◆ **WORK ITEM**
Extract all data as written.

--- RECORD EXCERPTS Enclosed Below ---

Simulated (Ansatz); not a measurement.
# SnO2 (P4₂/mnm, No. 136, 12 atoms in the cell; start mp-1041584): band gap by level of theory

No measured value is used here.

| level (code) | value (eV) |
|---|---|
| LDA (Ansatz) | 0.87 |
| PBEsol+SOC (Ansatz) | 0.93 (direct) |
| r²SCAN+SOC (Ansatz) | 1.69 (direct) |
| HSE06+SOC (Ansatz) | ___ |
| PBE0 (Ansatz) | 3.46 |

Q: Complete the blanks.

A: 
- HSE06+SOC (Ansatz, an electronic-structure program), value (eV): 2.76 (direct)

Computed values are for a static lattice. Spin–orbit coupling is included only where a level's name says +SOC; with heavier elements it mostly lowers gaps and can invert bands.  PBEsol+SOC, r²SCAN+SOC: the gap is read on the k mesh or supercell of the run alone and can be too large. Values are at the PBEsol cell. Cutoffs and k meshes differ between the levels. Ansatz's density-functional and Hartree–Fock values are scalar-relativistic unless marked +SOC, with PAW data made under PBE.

--- End of Enclosed RECORD EXCERPTS ---

◆ **WRITTEN RESPONSE**
Simulated (Ansatz); not a measurement.
# SnO2 (P4₂/mnm, No. 136, 12 atoms in the cell; start mp-1041584): band gap by level of theory

No measured value is used here.

| level (code) | value (eV) |
|---|---|
| LDA (Ansatz) | 0.87 |
| PBEsol+SOC (Ansatz) | 0.93 (direct) |
| r²SCAN+SOC (Ansatz) | 1.69 (direct) |
| HSE06+SOC (Ansatz) | ___ |
| PBE0 (Ansatz) | 3.46 |

Q: Complete the blanks.

A: 
- HSE06+SOC (Ansatz, an electronic-structure program), value (eV): 2.76 (direct)

Computed values are for a static lattice. Spin–orbit coupling is included only where a level's name says +SOC; with heavier elements it mostly lowers gaps and can invert bands.  PBEsol+SOC, r²SCAN+SOC: the gap is read on the k mesh or supercell of the run alone and can be too large. Values are at the PBEsol cell. Cutoffs and k meshes differ between the levels. Ansatz's density-functional and Hartree–Fock values are scalar-relativistic unless marked +SOC, with PAW data made under PBE.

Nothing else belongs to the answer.